(Beginning of DATASET RECORDS)

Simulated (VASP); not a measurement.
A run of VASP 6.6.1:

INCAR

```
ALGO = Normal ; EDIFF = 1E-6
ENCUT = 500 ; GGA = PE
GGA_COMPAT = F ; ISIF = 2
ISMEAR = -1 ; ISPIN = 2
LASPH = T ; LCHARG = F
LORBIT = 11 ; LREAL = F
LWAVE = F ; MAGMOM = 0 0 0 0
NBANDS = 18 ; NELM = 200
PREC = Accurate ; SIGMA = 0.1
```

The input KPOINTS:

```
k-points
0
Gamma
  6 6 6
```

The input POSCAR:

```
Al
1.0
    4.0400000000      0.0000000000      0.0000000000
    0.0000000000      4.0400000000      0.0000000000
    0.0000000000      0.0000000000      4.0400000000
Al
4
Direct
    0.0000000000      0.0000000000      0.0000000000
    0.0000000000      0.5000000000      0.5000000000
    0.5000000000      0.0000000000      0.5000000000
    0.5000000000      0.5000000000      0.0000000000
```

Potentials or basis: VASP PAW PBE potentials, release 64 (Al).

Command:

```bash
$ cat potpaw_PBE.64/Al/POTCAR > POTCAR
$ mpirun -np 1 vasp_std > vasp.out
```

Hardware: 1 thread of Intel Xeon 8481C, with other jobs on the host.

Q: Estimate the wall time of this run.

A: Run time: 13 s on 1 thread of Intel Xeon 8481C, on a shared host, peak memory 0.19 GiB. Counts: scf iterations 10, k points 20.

(End of DATASET RECORDS)

_REQUIREMENT_
Take the records above and return, word for word, only the lines that fall from the line with "A run of VASP" to the line with "Q: Estimate the wall time of this run.", both of them included.

_EXERCISE RESPONSE_
A run of VASP 6.6.1:

INCAR

```
ALGO = Normal ; EDIFF = 1E-6
ENCUT = 500 ; GGA = PE
GGA_COMPAT = F ; ISIF = 2
ISMEAR = -1 ; ISPIN = 2
LASPH = T ; LCHARG = F
LORBIT = 11 ; LREAL = F
LWAVE = F ; MAGMOM = 0 0 0 0
NBANDS = 18 ; NELM = 200
PREC = Accurate ; SIGMA = 0.1
```

The input KPOINTS:

```
k-points
0
Gamma
  6 6 6
```

The input POSCAR:

```
Al
1.0
    4.0400000000      0.0000000000      0.0000000000
    0.0000000000      4.0400000000      0.0000000000
    0.0000000000      0.0000000000      4.0400000000
Al
4
Direct
    0.0000000000      0.0000000000      0.0000000000
    0.0000000000      0.5000000000      0.5000000000
    0.5000000000      0.0000000000      0.5000000000
    0.5000000000      0.5000000000      0.0000000000
```

Potentials or basis: VASP PAW PBE potentials, release 64 (Al).

Command:

```bash
$ cat potpaw_PBE.64/Al/POTCAR > POTCAR
$ mpirun -np 1 vasp_std > vasp.out
```

Hardware: 1 thread of Intel Xeon 8481C, with other jobs on the host.

Q: Estimate the wall time of this run.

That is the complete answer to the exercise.